Work instruction
Reproduce the lines of the listing exactly, beginning at the top, until the line with "registry was run. |" has been reproduced too.

Provided information
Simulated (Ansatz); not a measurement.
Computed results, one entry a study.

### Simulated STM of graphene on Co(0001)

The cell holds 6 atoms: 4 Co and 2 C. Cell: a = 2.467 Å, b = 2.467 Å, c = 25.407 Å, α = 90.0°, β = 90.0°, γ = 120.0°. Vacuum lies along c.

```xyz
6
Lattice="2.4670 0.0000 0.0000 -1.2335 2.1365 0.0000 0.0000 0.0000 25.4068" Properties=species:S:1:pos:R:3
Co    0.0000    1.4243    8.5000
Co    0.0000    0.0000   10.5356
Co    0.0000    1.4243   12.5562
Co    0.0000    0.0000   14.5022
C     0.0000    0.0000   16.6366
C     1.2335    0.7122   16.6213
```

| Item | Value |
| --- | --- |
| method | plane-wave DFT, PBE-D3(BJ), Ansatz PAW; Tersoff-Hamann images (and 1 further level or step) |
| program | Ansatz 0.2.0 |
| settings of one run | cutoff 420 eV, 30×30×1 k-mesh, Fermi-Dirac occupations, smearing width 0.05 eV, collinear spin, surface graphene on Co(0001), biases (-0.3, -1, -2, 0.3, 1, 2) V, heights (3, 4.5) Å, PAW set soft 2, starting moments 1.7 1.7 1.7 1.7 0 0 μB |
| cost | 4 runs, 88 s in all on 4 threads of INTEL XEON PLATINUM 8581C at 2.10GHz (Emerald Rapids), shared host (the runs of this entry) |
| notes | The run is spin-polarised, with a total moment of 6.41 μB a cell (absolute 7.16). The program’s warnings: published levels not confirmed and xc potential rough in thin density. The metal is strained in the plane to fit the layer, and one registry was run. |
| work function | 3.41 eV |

Task response
Simulated (Ansatz); not a measurement.
Computed results, one entry a study.

### Simulated STM of graphene on Co(0001)

The cell holds 6 atoms: 4 Co and 2 C. Cell: a = 2.467 Å, b = 2.467 Å, c = 25.407 Å, α = 90.0°, β = 90.0°, γ = 120.0°. Vacuum lies along c.

```xyz
6
Lattice="2.4670 0.0000 0.0000 -1.2335 2.1365 0.0000 0.0000 0.0000 25.4068" Properties=species:S:1:pos:R:3
Co    0.0000    1.4243    8.5000
Co    0.0000    0.0000   10.5356
Co    0.0000    1.4243   12.5562
Co    0.0000    0.0000   14.5022
C     0.0000    0.0000   16.6366
C     1.2335    0.7122   16.6213
```

| Item | Value |
| --- | --- |
| method | plane-wave DFT, PBE-D3(BJ), Ansatz PAW; Tersoff-Hamann images (and 1 further level or step) |
| program | Ansatz 0.2.0 |
| settings of one run | cutoff 420 eV, 30×30×1 k-mesh, Fermi-Dirac occupations, smearing width 0.05 eV, collinear spin, surface graphene on Co(0001), biases (-0.3, -1, -2, 0.3, 1, 2) V, heights (3, 4.5) Å, PAW set soft 2, starting moments 1.7 1.7 1.7 1.7 0 0 μB |
| cost | 4 runs, 88 s in all on 4 threads of INTEL XEON PLATINUM 8581C at 2.10GHz (Emerald Rapids), shared host (the runs of this entry) |
| notes | The run is spin-polarised, with a total moment of 6.41 μB a cell (absolute 7.16). The program’s warnings: published levels not confirmed and xc potential rough in thin density. The metal is strained in the plane to fit the layer, and one registry was run. |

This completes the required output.